Work task: Every record below must be set down again exactly as given.

Supplied material:
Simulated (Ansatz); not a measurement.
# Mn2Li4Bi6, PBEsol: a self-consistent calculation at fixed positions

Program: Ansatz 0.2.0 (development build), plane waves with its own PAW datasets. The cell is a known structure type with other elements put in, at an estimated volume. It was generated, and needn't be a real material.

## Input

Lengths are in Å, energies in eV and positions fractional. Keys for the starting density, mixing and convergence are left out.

Task response:
Simulated (Ansatz); not a measurement.
# Mn2Li4Bi6, PBEsol: a self-consistent calculation at fixed positions

Program: Ansatz 0.2.0 (development build), plane waves with its own PAW datasets. The cell is a known structure type with other elements put in, at an estimated volume. It was generated, and needn't be a real material.

## Input

Lengths are in Å, energies in eV and positions fractional. Keys for the starting density, mixing and convergence are left out.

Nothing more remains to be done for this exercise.